=== RECORD SET ===
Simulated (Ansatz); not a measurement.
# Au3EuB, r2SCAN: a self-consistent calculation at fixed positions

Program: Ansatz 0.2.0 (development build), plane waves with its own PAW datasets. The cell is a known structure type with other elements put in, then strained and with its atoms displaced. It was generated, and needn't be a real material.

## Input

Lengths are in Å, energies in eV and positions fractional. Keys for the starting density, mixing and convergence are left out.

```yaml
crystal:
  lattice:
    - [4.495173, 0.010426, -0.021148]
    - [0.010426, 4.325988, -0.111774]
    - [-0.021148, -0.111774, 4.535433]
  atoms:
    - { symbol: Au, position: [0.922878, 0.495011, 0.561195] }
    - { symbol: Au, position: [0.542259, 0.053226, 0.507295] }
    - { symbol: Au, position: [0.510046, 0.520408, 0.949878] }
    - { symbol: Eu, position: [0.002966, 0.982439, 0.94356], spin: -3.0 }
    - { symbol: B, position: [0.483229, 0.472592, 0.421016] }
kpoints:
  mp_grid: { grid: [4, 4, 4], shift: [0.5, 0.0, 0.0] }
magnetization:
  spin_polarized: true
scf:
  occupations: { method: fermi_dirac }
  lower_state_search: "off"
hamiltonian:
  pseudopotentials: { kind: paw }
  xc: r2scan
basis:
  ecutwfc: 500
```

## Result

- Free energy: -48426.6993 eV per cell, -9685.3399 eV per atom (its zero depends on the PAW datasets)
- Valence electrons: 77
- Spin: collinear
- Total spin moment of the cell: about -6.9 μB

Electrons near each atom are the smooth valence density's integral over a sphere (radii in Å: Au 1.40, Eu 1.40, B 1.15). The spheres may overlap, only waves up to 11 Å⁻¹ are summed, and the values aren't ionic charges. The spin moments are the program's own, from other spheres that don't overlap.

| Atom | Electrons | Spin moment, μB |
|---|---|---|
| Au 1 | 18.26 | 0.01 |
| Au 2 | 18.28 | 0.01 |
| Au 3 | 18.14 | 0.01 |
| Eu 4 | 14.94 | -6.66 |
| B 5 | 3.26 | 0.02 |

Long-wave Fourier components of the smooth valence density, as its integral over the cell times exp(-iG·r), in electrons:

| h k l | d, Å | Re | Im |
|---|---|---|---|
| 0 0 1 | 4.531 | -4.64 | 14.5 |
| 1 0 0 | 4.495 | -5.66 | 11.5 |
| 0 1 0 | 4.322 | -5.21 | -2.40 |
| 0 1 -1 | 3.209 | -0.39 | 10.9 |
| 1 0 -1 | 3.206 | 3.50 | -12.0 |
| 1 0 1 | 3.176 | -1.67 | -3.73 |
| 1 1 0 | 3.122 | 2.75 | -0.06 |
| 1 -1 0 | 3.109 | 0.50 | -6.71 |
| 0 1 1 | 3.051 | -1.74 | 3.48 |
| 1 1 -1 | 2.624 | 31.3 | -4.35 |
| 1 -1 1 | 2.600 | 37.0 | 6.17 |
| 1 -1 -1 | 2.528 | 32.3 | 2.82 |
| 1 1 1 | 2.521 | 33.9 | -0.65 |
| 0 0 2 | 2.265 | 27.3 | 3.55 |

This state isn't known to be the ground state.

=== REQUIRED ACTION ===
In the listing above, find the line with "18.28 | 0.01 |" and the line with "-1.67 | -3.73 |", then print exactly those lines and every line between them.

=== TASK RESULT ===
| Au 2 | 18.28 | 0.01 |
| Au 3 | 18.14 | 0.01 |
| Eu 4 | 14.94 | -6.66 |
| B 5 | 3.26 | 0.02 |

Long-wave Fourier components of the smooth valence density, as its integral over the cell times exp(-iG·r), in electrons:

| h k l | d, Å | Re | Im |
|---|---|---|---|
| 0 0 1 | 4.531 | -4.64 | 14.5 |
| 1 0 0 | 4.495 | -5.66 | 11.5 |
| 0 1 0 | 4.322 | -5.21 | -2.40 |
| 0 1 -1 | 3.209 | -0.39 | 10.9 |
| 1 0 -1 | 3.206 | 3.50 | -12.0 |
| 1 0 1 | 3.176 | -1.67 | -3.73 |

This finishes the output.